▸ Brief
When you reach the records, transcribe each one exactly.

▸ Data records
****************************************

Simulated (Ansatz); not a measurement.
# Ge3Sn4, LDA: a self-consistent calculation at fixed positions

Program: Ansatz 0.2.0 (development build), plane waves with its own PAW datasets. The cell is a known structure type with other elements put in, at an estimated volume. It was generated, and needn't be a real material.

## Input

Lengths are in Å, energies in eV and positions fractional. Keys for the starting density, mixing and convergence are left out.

****************************************

▸ Result
Simulated (Ansatz); not a measurement.
# Ge3Sn4, LDA: a self-consistent calculation at fixed positions

Program: Ansatz 0.2.0 (development build), plane waves with its own PAW datasets. The cell is a known structure type with other elements put in, at an estimated volume. It was generated, and needn't be a real material.

## Input

Lengths are in Å, energies in eV and positions fractional. Keys for the starting density, mixing and convergence are left out.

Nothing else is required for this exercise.